- [REQUIRED ACTION]
Output the lines below exactly, please, from the first line until the line with "The conformers computed, where", counting both.

- [DATASET]
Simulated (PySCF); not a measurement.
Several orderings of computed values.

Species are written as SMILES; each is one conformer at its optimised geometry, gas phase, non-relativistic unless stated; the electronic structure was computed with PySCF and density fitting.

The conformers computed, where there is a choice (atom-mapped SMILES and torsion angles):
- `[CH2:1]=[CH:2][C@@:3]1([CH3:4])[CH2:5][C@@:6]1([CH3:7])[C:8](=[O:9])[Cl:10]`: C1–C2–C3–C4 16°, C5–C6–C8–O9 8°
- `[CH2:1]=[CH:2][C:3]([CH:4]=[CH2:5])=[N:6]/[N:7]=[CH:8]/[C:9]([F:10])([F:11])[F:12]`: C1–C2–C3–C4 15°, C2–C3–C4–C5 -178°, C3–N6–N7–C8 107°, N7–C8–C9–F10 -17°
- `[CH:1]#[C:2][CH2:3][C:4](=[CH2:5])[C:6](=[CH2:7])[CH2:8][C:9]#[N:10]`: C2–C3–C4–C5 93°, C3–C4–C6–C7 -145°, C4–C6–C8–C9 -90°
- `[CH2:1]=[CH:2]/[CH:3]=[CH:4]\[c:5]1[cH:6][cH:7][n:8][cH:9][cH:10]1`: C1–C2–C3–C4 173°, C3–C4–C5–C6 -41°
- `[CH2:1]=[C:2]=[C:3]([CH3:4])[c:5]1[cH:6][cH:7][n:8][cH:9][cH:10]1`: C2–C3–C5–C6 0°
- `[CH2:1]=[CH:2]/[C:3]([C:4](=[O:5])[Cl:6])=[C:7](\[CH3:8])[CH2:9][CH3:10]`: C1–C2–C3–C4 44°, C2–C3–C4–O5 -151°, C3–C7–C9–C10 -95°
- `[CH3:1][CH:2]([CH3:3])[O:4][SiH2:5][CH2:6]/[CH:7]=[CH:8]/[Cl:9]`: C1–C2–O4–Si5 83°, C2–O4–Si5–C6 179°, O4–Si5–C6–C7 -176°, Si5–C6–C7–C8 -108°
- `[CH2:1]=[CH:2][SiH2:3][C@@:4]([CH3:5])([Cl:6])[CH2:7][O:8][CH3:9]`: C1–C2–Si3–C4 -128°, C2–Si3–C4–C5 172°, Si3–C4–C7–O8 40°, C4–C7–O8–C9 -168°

- [EXPECTED ANSWER]
Simulated (PySCF); not a measurement.
Several orderings of computed values.

Species are written as SMILES; each is one conformer at its optimised geometry, gas phase, non-relativistic unless stated; the electronic structure was computed with PySCF and density fitting.

The conformers computed, where there is a choice (atom-mapped SMILES and torsion angles):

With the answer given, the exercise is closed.